Give the records again in full, exactly as they are.

[Opening Supplied data section]

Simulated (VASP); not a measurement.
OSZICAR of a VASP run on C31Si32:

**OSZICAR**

[Closing Supplied data section]

Exercise solution:
Simulated (VASP); not a measurement.
OSZICAR of a VASP run on C31Si32:

**OSZICAR**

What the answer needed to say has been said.